All of the entries are to be restated word for word.

═══

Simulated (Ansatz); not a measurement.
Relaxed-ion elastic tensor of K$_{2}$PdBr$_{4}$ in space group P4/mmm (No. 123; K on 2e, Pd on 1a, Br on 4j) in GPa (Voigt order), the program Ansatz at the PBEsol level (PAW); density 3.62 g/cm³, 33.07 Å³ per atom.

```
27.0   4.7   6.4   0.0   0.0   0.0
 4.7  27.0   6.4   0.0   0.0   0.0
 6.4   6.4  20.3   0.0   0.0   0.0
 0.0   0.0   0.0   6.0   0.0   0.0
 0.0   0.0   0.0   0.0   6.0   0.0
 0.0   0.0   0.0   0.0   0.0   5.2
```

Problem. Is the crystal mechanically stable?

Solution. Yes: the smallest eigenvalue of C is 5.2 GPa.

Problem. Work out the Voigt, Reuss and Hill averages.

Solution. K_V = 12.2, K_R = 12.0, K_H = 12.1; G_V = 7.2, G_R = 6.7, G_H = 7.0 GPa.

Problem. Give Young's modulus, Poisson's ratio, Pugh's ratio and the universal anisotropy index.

═══

EXERCISE SOLUTION:
Simulated (Ansatz); not a measurement.
Relaxed-ion elastic tensor of K$_{2}$PdBr$_{4}$ in space group P4/mmm (No. 123; K on 2e, Pd on 1a, Br on 4j) in GPa (Voigt order), the program Ansatz at the PBEsol level (PAW); density 3.62 g/cm³, 33.07 Å³ per atom.

```
27.0   4.7   6.4   0.0   0.0   0.0
 4.7  27.0   6.4   0.0   0.0   0.0
 6.4   6.4  20.3   0.0   0.0   0.0
 0.0   0.0   0.0   6.0   0.0   0.0
 0.0   0.0   0.0   0.0   6.0   0.0
 0.0   0.0   0.0   0.0   0.0   5.2
```

Problem. Is the crystal mechanically stable?

Solution. Yes: the smallest eigenvalue of C is 5.2 GPa.

Problem. Work out the Voigt, Reuss and Hill averages.

Solution. K_V = 12.2, K_R = 12.0, K_H = 12.1; G_V = 7.2, G_R = 6.7, G_H = 7.0 GPa.

Problem. Give Young's modulus, Poisson's ratio, Pugh's ratio and the universal anisotropy index.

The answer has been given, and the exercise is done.